#### [Supplied data]
--*--
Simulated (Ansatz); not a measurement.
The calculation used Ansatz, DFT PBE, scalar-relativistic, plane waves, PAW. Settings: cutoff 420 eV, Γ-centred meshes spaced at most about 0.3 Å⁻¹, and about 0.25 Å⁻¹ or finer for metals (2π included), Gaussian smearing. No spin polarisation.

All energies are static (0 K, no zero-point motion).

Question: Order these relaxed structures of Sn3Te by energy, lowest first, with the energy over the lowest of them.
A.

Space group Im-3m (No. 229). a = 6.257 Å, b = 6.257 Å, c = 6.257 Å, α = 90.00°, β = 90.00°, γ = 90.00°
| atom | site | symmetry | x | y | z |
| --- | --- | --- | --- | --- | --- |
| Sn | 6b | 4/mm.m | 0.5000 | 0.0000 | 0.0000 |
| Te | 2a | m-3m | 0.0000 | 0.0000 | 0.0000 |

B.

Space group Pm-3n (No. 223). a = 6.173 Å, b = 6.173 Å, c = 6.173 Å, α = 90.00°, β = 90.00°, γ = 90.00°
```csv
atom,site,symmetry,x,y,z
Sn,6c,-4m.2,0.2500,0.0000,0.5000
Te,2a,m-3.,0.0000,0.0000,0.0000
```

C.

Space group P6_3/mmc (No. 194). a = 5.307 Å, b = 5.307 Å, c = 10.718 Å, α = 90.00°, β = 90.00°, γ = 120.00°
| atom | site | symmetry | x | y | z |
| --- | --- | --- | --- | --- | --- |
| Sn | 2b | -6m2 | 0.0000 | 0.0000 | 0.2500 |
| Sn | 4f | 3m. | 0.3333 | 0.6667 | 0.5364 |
--*--

#### [Assignment]
Restate all of the entries above precisely.

#### [Answer area]
Simulated (Ansatz); not a measurement.
The calculation used Ansatz, DFT PBE, scalar-relativistic, plane waves, PAW. Settings: cutoff 420 eV, Γ-centred meshes spaced at most about 0.3 Å⁻¹, and about 0.25 Å⁻¹ or finer for metals (2π included), Gaussian smearing. No spin polarisation.

All energies are static (0 K, no zero-point motion).

Question: Order these relaxed structures of Sn3Te by energy, lowest first, with the energy over the lowest of them.
A.

Space group Im-3m (No. 229). a = 6.257 Å, b = 6.257 Å, c = 6.257 Å, α = 90.00°, β = 90.00°, γ = 90.00°
| atom | site | symmetry | x | y | z |
| --- | --- | --- | --- | --- | --- |
| Sn | 6b | 4/mm.m | 0.5000 | 0.0000 | 0.0000 |
| Te | 2a | m-3m | 0.0000 | 0.0000 | 0.0000 |

B.

Space group Pm-3n (No. 223). a = 6.173 Å, b = 6.173 Å, c = 6.173 Å, α = 90.00°, β = 90.00°, γ = 90.00°
```csv
atom,site,symmetry,x,y,z
Sn,6c,-4m.2,0.2500,0.0000,0.5000
Te,2a,m-3.,0.0000,0.0000,0.0000
```

C.

Space group P6_3/mmc (No. 194). a = 5.307 Å, b = 5.307 Å, c = 10.718 Å, α = 90.00°, β = 90.00°, γ = 120.00°
| atom | site | symmetry | x | y | z |
| --- | --- | --- | --- | --- | --- |
| Sn | 2b | -6m2 | 0.0000 | 0.0000 | 0.2500 |
| Sn | 4f | 3m. | 0.3333 | 0.6667 | 0.5364 |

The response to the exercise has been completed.